——

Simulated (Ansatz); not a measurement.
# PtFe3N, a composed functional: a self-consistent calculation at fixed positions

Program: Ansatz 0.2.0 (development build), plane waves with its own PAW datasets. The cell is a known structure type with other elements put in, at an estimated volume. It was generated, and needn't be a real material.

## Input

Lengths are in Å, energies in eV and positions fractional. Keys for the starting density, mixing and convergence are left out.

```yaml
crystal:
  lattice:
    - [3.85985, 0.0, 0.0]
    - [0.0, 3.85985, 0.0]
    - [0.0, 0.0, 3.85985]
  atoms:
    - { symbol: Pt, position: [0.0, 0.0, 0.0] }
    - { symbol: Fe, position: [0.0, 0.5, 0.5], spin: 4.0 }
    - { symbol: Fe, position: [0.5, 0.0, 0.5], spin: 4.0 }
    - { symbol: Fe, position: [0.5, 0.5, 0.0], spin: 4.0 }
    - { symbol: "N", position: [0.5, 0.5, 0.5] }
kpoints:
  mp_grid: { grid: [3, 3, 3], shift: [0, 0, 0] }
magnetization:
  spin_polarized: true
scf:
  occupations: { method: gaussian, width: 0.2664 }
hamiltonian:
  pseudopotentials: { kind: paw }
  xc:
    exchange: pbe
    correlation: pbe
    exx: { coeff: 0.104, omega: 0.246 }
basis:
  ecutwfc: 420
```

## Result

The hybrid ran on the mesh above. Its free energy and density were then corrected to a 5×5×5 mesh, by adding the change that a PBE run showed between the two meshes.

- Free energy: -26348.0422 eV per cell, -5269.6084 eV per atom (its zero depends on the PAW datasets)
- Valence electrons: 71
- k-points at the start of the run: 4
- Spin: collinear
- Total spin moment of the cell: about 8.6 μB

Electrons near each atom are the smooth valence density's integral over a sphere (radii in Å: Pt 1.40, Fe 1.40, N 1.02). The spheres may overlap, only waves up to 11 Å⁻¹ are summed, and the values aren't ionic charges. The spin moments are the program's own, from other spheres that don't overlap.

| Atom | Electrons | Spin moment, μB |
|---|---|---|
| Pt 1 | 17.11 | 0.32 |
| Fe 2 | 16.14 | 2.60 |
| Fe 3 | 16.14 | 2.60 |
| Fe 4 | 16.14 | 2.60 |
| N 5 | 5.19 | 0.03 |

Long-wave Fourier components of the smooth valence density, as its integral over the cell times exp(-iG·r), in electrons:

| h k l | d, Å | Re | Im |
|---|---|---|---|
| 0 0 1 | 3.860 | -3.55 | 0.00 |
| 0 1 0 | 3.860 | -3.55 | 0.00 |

——

* Task item
Begin at the line above that has "2 | 16.14 | 2.60 |" and stop after the line that has "Å | Re | Im |", copying each line exactly and adding nothing else.

* Result
| Fe 2 | 16.14 | 2.60 |
| Fe 3 | 16.14 | 2.60 |
| Fe 4 | 16.14 | 2.60 |
| N 5 | 5.19 | 0.03 |

Long-wave Fourier components of the smooth valence density, as its integral over the cell times exp(-iG·r), in electrons:

| h k l | d, Å | Re | Im |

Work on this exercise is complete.